REQUIRED ACTION: Retype each line exactly as it stands, beginning at the first line of the material and finishing with the line that contains "Task: energies of".

*** SUPPLIED INFORMATION ***

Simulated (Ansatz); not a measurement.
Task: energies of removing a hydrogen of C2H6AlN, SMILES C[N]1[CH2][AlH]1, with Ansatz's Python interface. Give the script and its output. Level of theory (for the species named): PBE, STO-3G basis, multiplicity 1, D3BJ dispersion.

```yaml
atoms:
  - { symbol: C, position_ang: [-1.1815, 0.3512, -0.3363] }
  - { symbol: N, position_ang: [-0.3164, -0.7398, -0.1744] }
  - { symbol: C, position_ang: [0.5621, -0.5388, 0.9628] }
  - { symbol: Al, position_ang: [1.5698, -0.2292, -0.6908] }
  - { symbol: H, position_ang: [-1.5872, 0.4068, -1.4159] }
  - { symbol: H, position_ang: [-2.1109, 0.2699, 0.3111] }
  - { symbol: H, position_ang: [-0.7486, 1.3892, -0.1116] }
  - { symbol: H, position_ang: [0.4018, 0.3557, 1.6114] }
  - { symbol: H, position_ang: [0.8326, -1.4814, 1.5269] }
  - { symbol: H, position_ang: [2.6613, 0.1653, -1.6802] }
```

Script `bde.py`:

*** End of SUPPLIED INFORMATION ***

RESPONSE AREA:
Simulated (Ansatz); not a measurement.
Task: energies of removing a hydrogen of C2H6AlN, SMILES C[N]1[CH2][AlH]1, with Ansatz's Python interface. Give the script and its output. Level of theory (for the species named): PBE, STO-3G basis, multiplicity 1, D3BJ dispersion.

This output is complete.